- **DATASET RECORDS**
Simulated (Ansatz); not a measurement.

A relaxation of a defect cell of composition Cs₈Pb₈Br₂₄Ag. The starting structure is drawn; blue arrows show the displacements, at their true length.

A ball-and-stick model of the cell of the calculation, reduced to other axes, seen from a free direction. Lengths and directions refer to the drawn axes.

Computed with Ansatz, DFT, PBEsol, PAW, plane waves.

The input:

- **WORK ITEM**
Write out every entry above, word for word.

- **SOLUTION**
Simulated (Ansatz); not a measurement.

A relaxation of a defect cell of composition Cs₈Pb₈Br₂₄Ag. The starting structure is drawn; blue arrows show the displacements, at their true length.

A ball-and-stick model of the cell of the calculation, reduced to other axes, seen from a free direction. Lengths and directions refer to the drawn axes.

Computed with Ansatz, DFT, PBEsol, PAW, plane waves.

The input:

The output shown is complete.